##### Extracted records

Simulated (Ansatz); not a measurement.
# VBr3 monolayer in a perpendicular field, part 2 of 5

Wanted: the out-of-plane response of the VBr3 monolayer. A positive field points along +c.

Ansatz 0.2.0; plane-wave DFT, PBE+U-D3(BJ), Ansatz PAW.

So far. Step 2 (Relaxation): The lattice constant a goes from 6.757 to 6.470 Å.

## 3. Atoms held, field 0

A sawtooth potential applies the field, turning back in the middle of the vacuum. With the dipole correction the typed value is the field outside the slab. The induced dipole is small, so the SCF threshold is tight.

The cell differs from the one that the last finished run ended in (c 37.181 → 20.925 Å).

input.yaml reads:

##########

- [Work request]:
Start with the line above that contains "## 3. Atoms held, field 0" and end with the line that contains "The cell differs". Write out those lines exactly, and only those.

- [Your solution]:
## 3. Atoms held, field 0

A sawtooth potential applies the field, turning back in the middle of the vacuum. With the dipole correction the typed value is the field outside the slab. The induced dipole is small, so the SCF threshold is tight.

The cell differs from the one that the last finished run ended in (c 37.181 → 20.925 Å).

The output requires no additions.